Go through the entries below and write each one out exactly.

§ Given information:
=======
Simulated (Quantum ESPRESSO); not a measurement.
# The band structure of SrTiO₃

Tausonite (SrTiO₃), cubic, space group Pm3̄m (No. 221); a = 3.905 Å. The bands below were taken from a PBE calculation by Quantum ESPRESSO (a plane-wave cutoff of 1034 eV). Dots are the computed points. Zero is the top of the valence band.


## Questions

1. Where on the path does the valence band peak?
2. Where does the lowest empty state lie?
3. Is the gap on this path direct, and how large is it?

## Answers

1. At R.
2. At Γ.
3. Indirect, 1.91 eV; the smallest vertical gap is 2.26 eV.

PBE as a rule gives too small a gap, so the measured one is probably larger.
=======

§ Exercise response:
Simulated (Quantum ESPRESSO); not a measurement.
# The band structure of SrTiO₃

Tausonite (SrTiO₃), cubic, space group Pm3̄m (No. 221); a = 3.905 Å. The bands below were taken from a PBE calculation by Quantum ESPRESSO (a plane-wave cutoff of 1034 eV). Dots are the computed points. Zero is the top of the valence band.


## Questions

1. Where on the path does the valence band peak?
2. Where does the lowest empty state lie?
3. Is the gap on this path direct, and how large is it?

## Answers

1. At R.
2. At Γ.
3. Indirect, 1.91 eV; the smallest vertical gap is 2.26 eV.

PBE as a rule gives too small a gap, so the measured one is probably larger.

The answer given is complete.